▶ **Provided information**:
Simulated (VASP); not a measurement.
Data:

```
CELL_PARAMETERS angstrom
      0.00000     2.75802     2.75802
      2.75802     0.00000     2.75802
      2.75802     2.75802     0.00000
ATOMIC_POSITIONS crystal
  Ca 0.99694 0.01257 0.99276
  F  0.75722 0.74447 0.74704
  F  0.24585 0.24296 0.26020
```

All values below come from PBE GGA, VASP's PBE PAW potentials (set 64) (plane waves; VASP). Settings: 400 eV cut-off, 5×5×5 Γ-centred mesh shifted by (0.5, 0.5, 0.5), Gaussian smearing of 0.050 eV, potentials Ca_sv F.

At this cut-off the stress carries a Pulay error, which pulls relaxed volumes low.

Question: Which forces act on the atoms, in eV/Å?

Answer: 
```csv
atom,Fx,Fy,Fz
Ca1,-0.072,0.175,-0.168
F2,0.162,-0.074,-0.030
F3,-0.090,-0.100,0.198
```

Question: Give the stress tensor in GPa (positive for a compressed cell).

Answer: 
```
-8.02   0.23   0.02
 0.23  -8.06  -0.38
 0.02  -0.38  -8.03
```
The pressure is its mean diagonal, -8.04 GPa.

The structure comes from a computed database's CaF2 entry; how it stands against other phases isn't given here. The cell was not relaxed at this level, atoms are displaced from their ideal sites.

▶ **Work order**: Show the data once more, exactly as it was written.

▶ **Exercise result**:
Simulated (VASP); not a measurement.
Data:

```
CELL_PARAMETERS angstrom
      0.00000     2.75802     2.75802
      2.75802     0.00000     2.75802
      2.75802     2.75802     0.00000
ATOMIC_POSITIONS crystal
  Ca 0.99694 0.01257 0.99276
  F  0.75722 0.74447 0.74704
  F  0.24585 0.24296 0.26020
```

All values below come from PBE GGA, VASP's PBE PAW potentials (set 64) (plane waves; VASP). Settings: 400 eV cut-off, 5×5×5 Γ-centred mesh shifted by (0.5, 0.5, 0.5), Gaussian smearing of 0.050 eV, potentials Ca_sv F.

At this cut-off the stress carries a Pulay error, which pulls relaxed volumes low.

Question: Which forces act on the atoms, in eV/Å?

Answer: 
```csv
atom,Fx,Fy,Fz
Ca1,-0.072,0.175,-0.168
F2,0.162,-0.074,-0.030
F3,-0.090,-0.100,0.198
```

Question: Give the stress tensor in GPa (positive for a compressed cell).

Answer: 
```
-8.02   0.23   0.02
 0.23  -8.06  -0.38
 0.02  -0.38  -8.03
```
The pressure is its mean diagonal, -8.04 GPa.

The structure comes from a computed database's CaF2 entry; how it stands against other phases isn't given here. The cell was not relaxed at this level, atoms are displaced from their ideal sites.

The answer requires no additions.